____ Provided information

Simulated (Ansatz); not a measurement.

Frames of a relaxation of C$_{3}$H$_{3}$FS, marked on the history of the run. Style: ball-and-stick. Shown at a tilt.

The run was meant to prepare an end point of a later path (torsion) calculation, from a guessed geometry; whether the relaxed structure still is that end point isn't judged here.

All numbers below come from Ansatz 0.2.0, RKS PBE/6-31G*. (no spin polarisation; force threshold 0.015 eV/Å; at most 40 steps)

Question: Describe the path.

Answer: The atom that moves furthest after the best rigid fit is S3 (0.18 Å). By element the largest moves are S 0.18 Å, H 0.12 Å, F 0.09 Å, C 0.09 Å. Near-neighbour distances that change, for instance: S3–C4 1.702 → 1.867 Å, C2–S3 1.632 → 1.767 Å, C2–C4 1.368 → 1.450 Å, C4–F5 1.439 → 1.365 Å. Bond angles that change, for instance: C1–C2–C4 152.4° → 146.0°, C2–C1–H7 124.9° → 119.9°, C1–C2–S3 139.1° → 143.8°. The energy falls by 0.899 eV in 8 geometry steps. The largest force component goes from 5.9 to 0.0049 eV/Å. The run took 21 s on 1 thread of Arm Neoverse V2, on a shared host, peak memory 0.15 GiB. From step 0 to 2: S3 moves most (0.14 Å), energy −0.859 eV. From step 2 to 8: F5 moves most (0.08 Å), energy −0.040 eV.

________

== Work task ==
When you reach the line holding "The run was" in the records above, begin reproducing exactly, stop after the line holding "Question: Describe the path.", and output nothing else.

== Written response ==
The run was meant to prepare an end point of a later path (torsion) calculation, from a guessed geometry; whether the relaxed structure still is that end point isn't judged here.

All numbers below come from Ansatz 0.2.0, RKS PBE/6-31G*. (no spin polarisation; force threshold 0.015 eV/Å; at most 40 steps)

Question: Describe the path.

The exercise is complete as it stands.